■ RECORDED INFORMATION
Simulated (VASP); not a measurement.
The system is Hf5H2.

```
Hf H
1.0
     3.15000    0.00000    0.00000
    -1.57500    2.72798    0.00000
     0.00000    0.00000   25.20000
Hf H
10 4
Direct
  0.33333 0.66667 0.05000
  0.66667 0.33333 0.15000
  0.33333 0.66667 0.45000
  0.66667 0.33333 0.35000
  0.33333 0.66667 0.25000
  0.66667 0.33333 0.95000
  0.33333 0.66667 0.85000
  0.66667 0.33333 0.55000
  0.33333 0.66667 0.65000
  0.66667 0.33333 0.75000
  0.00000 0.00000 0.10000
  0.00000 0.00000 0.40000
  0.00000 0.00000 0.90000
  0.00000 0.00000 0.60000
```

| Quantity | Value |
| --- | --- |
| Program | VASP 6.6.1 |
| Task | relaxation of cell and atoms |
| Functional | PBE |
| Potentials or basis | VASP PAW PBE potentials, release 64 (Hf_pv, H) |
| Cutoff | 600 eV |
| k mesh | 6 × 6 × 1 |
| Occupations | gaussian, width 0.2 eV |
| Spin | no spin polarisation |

■ ACTION ITEM
The complete listing is to be repeated word for word.

■ ANSWER SECTION
Simulated (VASP); not a measurement.
The system is Hf5H2.

```
Hf H
1.0
     3.15000    0.00000    0.00000
    -1.57500    2.72798    0.00000
     0.00000    0.00000   25.20000
Hf H
10 4
Direct
  0.33333 0.66667 0.05000
  0.66667 0.33333 0.15000
  0.33333 0.66667 0.45000
  0.66667 0.33333 0.35000
  0.33333 0.66667 0.25000
  0.66667 0.33333 0.95000
  0.33333 0.66667 0.85000
  0.66667 0.33333 0.55000
  0.33333 0.66667 0.65000
  0.66667 0.33333 0.75000
  0.00000 0.00000 0.10000
  0.00000 0.00000 0.40000
  0.00000 0.00000 0.90000
  0.00000 0.00000 0.60000
```

| Quantity | Value |
| --- | --- |
| Program | VASP 6.6.1 |
| Task | relaxation of cell and atoms |
| Functional | PBE |
| Potentials or basis | VASP PAW PBE potentials, release 64 (Hf_pv, H) |
| Cutoff | 600 eV |
| k mesh | 6 × 6 × 1 |
| Occupations | gaussian, width 0.2 eV |
| Spin | no spin polarisation |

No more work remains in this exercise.